WORK ORDER:
Write the records below out again. Match them exactly.

EXTRACTED INFORMATION:
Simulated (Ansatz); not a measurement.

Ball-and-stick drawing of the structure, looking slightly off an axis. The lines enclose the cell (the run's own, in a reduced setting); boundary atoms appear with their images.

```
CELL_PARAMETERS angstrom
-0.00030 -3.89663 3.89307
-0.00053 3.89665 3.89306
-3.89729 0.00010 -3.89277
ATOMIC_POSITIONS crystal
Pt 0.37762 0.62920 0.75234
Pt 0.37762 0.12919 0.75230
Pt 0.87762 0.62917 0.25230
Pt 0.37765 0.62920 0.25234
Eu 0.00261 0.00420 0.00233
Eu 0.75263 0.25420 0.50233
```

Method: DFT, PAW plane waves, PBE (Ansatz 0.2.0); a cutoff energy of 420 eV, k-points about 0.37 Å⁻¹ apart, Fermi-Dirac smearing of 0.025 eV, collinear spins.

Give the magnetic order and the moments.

ANSWER AREA:
Simulated (Ansatz); not a measurement.

Ball-and-stick drawing of the structure, looking slightly off an axis. The lines enclose the cell (the run's own, in a reduced setting); boundary atoms appear with their images.

```
CELL_PARAMETERS angstrom
-0.00030 -3.89663 3.89307
-0.00053 3.89665 3.89306
-3.89729 0.00010 -3.89277
ATOMIC_POSITIONS crystal
Pt 0.37762 0.62920 0.75234
Pt 0.37762 0.12919 0.75230
Pt 0.87762 0.62917 0.25230
Pt 0.37765 0.62920 0.25234
Eu 0.00261 0.00420 0.00233
Eu 0.75263 0.25420 0.50233
```

Method: DFT, PAW plane waves, PBE (Ansatz 0.2.0); a cutoff energy of 420 eV, k-points about 0.37 Å⁻¹ apart, Fermi-Dirac smearing of 0.025 eV, collinear spins.

Give the magnetic order and the moments.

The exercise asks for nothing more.